#### [Task item]
What you return should match the data below exactly, with every entry reproduced.

#### [Provided information]
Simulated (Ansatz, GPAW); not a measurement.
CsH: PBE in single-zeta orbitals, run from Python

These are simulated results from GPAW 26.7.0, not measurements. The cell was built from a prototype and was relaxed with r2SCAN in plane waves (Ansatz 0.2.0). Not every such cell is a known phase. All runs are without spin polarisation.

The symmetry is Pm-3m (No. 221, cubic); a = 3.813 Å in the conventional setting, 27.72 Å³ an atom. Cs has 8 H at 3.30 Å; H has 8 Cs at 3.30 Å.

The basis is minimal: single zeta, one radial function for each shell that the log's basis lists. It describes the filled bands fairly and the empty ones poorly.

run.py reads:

#### [Answer section]
Simulated (Ansatz, GPAW); not a measurement.
CsH: PBE in single-zeta orbitals, run from Python

These are simulated results from GPAW 26.7.0, not measurements. The cell was built from a prototype and was relaxed with r2SCAN in plane waves (Ansatz 0.2.0). Not every such cell is a known phase. All runs are without spin polarisation.

The symmetry is Pm-3m (No. 221, cubic); a = 3.813 Å in the conventional setting, 27.72 Å³ an atom. Cs has 8 H at 3.30 Å; H has 8 Cs at 3.30 Å.

The basis is minimal: single zeta, one radial function for each shell that the log's basis lists. It describes the filled bands fairly and the empty ones poorly.

run.py reads:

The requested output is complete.